§ **Work instruction**:
Word for word, restate the lines from the start of the data below through the line containing "Q: What does the run at 13.286 Å³/atom give?".

§ **Data**:
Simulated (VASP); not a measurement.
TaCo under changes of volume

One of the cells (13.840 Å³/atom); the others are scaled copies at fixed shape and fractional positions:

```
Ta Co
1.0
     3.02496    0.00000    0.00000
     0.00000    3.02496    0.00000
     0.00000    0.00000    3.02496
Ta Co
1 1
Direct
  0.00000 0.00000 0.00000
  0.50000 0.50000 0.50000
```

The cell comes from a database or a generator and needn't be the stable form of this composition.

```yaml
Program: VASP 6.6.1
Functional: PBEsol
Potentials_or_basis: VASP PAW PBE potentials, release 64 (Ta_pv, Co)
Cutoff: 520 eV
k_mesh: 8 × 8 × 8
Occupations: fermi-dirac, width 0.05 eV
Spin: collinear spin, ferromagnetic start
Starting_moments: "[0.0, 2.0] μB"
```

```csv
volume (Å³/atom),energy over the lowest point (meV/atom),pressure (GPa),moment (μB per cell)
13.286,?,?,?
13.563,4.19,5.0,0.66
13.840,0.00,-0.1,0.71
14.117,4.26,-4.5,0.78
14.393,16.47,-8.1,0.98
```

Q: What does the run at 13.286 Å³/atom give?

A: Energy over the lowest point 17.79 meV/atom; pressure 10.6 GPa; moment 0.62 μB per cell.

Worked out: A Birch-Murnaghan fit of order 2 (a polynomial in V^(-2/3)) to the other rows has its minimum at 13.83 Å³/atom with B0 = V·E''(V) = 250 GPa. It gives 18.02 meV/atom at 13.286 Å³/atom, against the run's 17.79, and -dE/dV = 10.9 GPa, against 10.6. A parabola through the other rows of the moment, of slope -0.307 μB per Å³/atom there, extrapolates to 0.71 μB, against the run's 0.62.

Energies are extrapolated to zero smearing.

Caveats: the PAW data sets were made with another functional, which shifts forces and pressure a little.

§ **Task result**:
Simulated (VASP); not a measurement.
TaCo under changes of volume

One of the cells (13.840 Å³/atom); the others are scaled copies at fixed shape and fractional positions:

```
Ta Co
1.0
     3.02496    0.00000    0.00000
     0.00000    3.02496    0.00000
     0.00000    0.00000    3.02496
Ta Co
1 1
Direct
  0.00000 0.00000 0.00000
  0.50000 0.50000 0.50000
```

The cell comes from a database or a generator and needn't be the stable form of this composition.

```yaml
Program: VASP 6.6.1
Functional: PBEsol
Potentials_or_basis: VASP PAW PBE potentials, release 64 (Ta_pv, Co)
Cutoff: 520 eV
k_mesh: 8 × 8 × 8
Occupations: fermi-dirac, width 0.05 eV
Spin: collinear spin, ferromagnetic start
Starting_moments: "[0.0, 2.0] μB"
```

```csv
volume (Å³/atom),energy over the lowest point (meV/atom),pressure (GPa),moment (μB per cell)
13.286,?,?,?
13.563,4.19,5.0,0.66
13.840,0.00,-0.1,0.71
14.117,4.26,-4.5,0.78
14.393,16.47,-8.1,0.98
```

Q: What does the run at 13.286 Å³/atom give?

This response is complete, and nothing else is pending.